■ Information supplied:
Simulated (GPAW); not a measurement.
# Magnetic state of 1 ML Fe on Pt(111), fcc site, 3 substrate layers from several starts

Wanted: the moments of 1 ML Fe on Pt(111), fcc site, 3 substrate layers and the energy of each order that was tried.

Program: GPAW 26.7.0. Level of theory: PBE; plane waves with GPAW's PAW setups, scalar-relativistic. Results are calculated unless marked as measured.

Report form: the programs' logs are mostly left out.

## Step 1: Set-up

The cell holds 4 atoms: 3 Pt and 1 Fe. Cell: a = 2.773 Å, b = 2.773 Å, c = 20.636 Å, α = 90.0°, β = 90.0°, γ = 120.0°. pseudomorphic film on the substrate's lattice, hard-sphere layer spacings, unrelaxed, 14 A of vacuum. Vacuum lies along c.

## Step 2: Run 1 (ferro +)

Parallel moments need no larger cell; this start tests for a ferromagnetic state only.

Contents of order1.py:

■ Work request: Only the lines from the start of the material through the line containing "## Step 1: Set-up" should be repeated, and they should be repeated exactly.

■ Solution:
Simulated (GPAW); not a measurement.
# Magnetic state of 1 ML Fe on Pt(111), fcc site, 3 substrate layers from several starts

Wanted: the moments of 1 ML Fe on Pt(111), fcc site, 3 substrate layers and the energy of each order that was tried.

Program: GPAW 26.7.0. Level of theory: PBE; plane waves with GPAW's PAW setups, scalar-relativistic. Results are calculated unless marked as measured.

Report form: the programs' logs are mostly left out.

## Step 1: Set-up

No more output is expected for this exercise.